BEGIN EXTRACTED INFORMATION

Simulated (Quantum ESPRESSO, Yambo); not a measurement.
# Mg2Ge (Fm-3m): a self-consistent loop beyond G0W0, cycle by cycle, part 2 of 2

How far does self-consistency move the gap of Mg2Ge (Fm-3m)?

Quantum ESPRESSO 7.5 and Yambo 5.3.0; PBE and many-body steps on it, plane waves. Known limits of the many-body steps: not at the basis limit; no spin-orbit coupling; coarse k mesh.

END EXTRACTED INFORMATION

Set down the records above once more, exactly as given.

* _TASK SOLUTION_:
Simulated (Quantum ESPRESSO, Yambo); not a measurement.
# Mg2Ge (Fm-3m): a self-consistent loop beyond G0W0, cycle by cycle, part 2 of 2

How far does self-consistency move the gap of Mg2Ge (Fm-3m)?

Quantum ESPRESSO 7.5 and Yambo 5.3.0; PBE and many-body steps on it, plane waves. Known limits of the many-body steps: not at the basis limit; no spin-orbit coupling; coarse k mesh.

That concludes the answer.